#### DATA LISTING
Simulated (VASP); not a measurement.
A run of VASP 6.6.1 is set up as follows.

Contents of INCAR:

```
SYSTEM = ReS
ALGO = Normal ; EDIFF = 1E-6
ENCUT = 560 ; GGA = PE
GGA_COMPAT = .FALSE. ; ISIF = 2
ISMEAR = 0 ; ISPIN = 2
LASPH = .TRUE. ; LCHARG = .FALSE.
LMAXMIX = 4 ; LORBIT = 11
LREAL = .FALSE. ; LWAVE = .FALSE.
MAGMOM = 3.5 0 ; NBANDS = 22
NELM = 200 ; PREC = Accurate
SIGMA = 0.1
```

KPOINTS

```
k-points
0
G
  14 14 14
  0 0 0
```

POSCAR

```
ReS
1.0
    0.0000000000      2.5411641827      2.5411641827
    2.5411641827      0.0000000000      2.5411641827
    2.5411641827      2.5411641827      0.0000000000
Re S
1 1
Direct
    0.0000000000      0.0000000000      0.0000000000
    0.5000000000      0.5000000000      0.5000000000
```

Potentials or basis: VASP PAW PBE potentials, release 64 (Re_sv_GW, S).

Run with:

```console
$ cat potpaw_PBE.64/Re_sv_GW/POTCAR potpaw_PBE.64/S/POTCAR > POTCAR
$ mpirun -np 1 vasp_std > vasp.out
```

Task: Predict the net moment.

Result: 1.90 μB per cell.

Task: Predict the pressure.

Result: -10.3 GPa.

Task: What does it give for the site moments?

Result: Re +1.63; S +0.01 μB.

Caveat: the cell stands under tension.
########

▶ _ACTIVITY_: What is wanted is every line from the first line of the entries through the line that contains "Task: Predict the net moment.", given again exactly.

▶ _EXERCISE RESULT_:
Simulated (VASP); not a measurement.
A run of VASP 6.6.1 is set up as follows.

Contents of INCAR:

```
SYSTEM = ReS
ALGO = Normal ; EDIFF = 1E-6
ENCUT = 560 ; GGA = PE
GGA_COMPAT = .FALSE. ; ISIF = 2
ISMEAR = 0 ; ISPIN = 2
LASPH = .TRUE. ; LCHARG = .FALSE.
LMAXMIX = 4 ; LORBIT = 11
LREAL = .FALSE. ; LWAVE = .FALSE.
MAGMOM = 3.5 0 ; NBANDS = 22
NELM = 200 ; PREC = Accurate
SIGMA = 0.1
```

KPOINTS

```
k-points
0
G
  14 14 14
  0 0 0
```

POSCAR

```
ReS
1.0
    0.0000000000      2.5411641827      2.5411641827
    2.5411641827      0.0000000000      2.5411641827
    2.5411641827      2.5411641827      0.0000000000
Re S
1 1
Direct
    0.0000000000      0.0000000000      0.0000000000
    0.5000000000      0.5000000000      0.5000000000
```

Potentials or basis: VASP PAW PBE potentials, release 64 (Re_sv_GW, S).

Run with:

```console
$ cat potpaw_PBE.64/Re_sv_GW/POTCAR potpaw_PBE.64/S/POTCAR > POTCAR
$ mpirun -np 1 vasp_std > vasp.out
```

Task: Predict the net moment.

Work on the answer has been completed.